REQUIRED ACTION>
The lines below are to be quoted exactly, from the first through the one that contains "[Runs of the".

--- START ---
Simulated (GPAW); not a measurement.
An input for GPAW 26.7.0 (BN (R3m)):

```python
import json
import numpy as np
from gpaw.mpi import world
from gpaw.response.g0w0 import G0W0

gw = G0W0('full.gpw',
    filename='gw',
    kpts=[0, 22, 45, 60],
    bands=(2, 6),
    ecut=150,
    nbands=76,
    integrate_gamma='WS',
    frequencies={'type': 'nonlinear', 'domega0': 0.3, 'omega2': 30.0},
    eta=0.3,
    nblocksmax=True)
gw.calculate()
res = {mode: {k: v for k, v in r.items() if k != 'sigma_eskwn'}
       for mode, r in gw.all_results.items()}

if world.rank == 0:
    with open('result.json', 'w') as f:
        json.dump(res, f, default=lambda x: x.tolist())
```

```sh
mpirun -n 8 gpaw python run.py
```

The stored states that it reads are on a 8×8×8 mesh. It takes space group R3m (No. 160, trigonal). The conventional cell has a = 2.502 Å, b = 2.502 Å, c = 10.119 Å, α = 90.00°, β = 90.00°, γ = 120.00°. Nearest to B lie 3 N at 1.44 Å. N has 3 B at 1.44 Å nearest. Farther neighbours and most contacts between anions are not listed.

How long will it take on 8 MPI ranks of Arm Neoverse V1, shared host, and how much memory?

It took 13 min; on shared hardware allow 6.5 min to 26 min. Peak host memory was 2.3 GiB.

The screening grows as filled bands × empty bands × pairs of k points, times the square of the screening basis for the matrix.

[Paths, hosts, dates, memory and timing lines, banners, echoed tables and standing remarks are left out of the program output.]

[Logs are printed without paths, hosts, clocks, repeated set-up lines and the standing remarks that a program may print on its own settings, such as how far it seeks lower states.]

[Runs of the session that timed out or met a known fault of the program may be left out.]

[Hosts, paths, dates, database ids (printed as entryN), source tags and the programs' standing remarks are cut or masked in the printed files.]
--- END ---

ANSWER BOX>
Simulated (GPAW); not a measurement.
An input for GPAW 26.7.0 (BN (R3m)):

```python
import json
import numpy as np
from gpaw.mpi import world
from gpaw.response.g0w0 import G0W0

gw = G0W0('full.gpw',
    filename='gw',
    kpts=[0, 22, 45, 60],
    bands=(2, 6),
    ecut=150,
    nbands=76,
    integrate_gamma='WS',
    frequencies={'type': 'nonlinear', 'domega0': 0.3, 'omega2': 30.0},
    eta=0.3,
    nblocksmax=True)
gw.calculate()
res = {mode: {k: v for k, v in r.items() if k != 'sigma_eskwn'}
       for mode, r in gw.all_results.items()}

if world.rank == 0:
    with open('result.json', 'w') as f:
        json.dump(res, f, default=lambda x: x.tolist())
```

```sh
mpirun -n 8 gpaw python run.py
```

The stored states that it reads are on a 8×8×8 mesh. It takes space group R3m (No. 160, trigonal). The conventional cell has a = 2.502 Å, b = 2.502 Å, c = 10.119 Å, α = 90.00°, β = 90.00°, γ = 120.00°. Nearest to B lie 3 N at 1.44 Å. N has 3 B at 1.44 Å nearest. Farther neighbours and most contacts between anions are not listed.

How long will it take on 8 MPI ranks of Arm Neoverse V1, shared host, and how much memory?

It took 13 min; on shared hardware allow 6.5 min to 26 min. Peak host memory was 2.3 GiB.

The screening grows as filled bands × empty bands × pairs of k points, times the square of the screening basis for the matrix.

[Paths, hosts, dates, memory and timing lines, banners, echoed tables and standing remarks are left out of the program output.]

[Logs are printed without paths, hosts, clocks, repeated set-up lines and the standing remarks that a program may print on its own settings, such as how far it seeks lower states.]

[Runs of the session that timed out or met a known fault of the program may be left out.]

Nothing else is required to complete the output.